#### Available data

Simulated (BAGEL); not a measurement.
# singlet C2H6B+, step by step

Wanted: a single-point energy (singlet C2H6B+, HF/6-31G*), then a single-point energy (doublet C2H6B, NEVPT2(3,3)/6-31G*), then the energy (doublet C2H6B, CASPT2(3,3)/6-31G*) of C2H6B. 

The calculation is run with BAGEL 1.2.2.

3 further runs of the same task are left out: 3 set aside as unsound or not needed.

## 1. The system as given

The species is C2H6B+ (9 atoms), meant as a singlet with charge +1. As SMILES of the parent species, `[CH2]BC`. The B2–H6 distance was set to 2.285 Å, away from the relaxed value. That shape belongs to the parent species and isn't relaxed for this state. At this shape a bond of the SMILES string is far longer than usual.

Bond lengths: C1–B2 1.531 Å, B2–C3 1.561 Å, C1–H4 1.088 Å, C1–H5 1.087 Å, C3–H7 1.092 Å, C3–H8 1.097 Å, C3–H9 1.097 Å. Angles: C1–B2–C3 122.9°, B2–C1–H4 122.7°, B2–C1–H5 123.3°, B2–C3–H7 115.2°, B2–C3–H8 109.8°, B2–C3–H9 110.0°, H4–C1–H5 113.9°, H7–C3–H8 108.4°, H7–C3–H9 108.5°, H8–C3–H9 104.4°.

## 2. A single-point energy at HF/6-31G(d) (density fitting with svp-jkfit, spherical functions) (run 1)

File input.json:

########

Restate word for word the lines of the data above, starting at the line containing "Wanted: a single-point" and ending at the line containing "## 1. The system as given", both included, and nothing more.

Wanted: a single-point energy (singlet C2H6B+, HF/6-31G*), then a single-point energy (doublet C2H6B, NEVPT2(3,3)/6-31G*), then the energy (doublet C2H6B, CASPT2(3,3)/6-31G*) of C2H6B. 

The calculation is run with BAGEL 1.2.2.

3 further runs of the same task are left out: 3 set aside as unsound or not needed.

## 1. The system as given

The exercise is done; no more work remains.